_Exercise_. When the line with "The input is" appears below, start repeating lines exactly, and keep going through the line with "Task: What does the program do with it?"; add nothing outside that span.

_Data records_.
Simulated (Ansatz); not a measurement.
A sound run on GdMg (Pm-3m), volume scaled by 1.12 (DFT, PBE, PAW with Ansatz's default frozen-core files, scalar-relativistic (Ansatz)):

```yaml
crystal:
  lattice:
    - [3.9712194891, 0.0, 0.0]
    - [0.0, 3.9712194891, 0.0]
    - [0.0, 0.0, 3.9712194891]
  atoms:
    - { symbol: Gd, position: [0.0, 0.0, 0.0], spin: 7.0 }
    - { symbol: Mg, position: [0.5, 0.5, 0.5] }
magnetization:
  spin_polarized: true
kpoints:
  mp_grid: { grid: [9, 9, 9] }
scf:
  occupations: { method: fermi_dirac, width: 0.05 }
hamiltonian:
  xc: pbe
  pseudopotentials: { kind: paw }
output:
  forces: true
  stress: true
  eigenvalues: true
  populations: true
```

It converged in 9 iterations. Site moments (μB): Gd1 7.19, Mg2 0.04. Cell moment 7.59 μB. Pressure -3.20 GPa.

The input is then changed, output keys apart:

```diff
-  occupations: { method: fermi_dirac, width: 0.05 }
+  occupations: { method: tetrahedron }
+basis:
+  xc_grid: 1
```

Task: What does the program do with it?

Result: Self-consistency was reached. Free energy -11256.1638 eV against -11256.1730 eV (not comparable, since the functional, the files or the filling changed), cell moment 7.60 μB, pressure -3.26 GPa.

_Expected answer_.
The input is then changed, output keys apart:

```diff
-  occupations: { method: fermi_dirac, width: 0.05 }
+  occupations: { method: tetrahedron }
+basis:
+  xc_grid: 1
```

Task: What does the program do with it?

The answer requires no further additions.